▶ **Action item**:
Please quote exactly the opening lines of the data, from the first line to the one where "162 meV/GPa |" appears.

▶ **Data shown**:
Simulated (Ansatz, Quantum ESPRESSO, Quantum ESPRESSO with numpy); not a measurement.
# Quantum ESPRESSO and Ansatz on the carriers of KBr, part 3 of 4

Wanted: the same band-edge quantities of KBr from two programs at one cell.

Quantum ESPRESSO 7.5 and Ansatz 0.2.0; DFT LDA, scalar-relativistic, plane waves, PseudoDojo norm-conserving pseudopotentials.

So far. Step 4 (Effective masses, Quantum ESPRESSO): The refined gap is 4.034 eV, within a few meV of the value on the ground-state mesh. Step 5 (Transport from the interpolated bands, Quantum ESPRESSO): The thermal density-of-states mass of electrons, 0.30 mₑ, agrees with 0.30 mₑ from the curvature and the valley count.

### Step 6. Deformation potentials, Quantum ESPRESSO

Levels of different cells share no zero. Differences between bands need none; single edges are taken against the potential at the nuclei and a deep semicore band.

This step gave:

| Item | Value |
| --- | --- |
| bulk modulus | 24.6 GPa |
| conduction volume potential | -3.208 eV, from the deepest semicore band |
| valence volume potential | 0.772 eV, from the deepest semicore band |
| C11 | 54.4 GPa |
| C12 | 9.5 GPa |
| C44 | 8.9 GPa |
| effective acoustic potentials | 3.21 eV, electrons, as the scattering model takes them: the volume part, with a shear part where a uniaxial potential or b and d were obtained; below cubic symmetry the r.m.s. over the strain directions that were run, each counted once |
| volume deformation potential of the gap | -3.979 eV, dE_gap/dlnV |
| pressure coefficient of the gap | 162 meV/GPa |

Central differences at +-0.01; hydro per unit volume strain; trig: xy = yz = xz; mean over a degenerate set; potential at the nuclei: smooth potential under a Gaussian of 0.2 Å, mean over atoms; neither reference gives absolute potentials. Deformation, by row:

▶ **Task result**:
Simulated (Ansatz, Quantum ESPRESSO, Quantum ESPRESSO with numpy); not a measurement.
# Quantum ESPRESSO and Ansatz on the carriers of KBr, part 3 of 4

Wanted: the same band-edge quantities of KBr from two programs at one cell.

Quantum ESPRESSO 7.5 and Ansatz 0.2.0; DFT LDA, scalar-relativistic, plane waves, PseudoDojo norm-conserving pseudopotentials.

So far. Step 4 (Effective masses, Quantum ESPRESSO): The refined gap is 4.034 eV, within a few meV of the value on the ground-state mesh. Step 5 (Transport from the interpolated bands, Quantum ESPRESSO): The thermal density-of-states mass of electrons, 0.30 mₑ, agrees with 0.30 mₑ from the curvature and the valley count.

### Step 6. Deformation potentials, Quantum ESPRESSO

Levels of different cells share no zero. Differences between bands need none; single edges are taken against the potential at the nuclei and a deep semicore band.

This step gave:

| Item | Value |
| --- | --- |
| bulk modulus | 24.6 GPa |
| conduction volume potential | -3.208 eV, from the deepest semicore band |
| valence volume potential | 0.772 eV, from the deepest semicore band |
| C11 | 54.4 GPa |
| C12 | 9.5 GPa |
| C44 | 8.9 GPa |
| effective acoustic potentials | 3.21 eV, electrons, as the scattering model takes them: the volume part, with a shear part where a uniaxial potential or b and d were obtained; below cubic symmetry the r.m.s. over the strain directions that were run, each counted once |
| volume deformation potential of the gap | -3.979 eV, dE_gap/dlnV |
| pressure coefficient of the gap | 162 meV/GPa |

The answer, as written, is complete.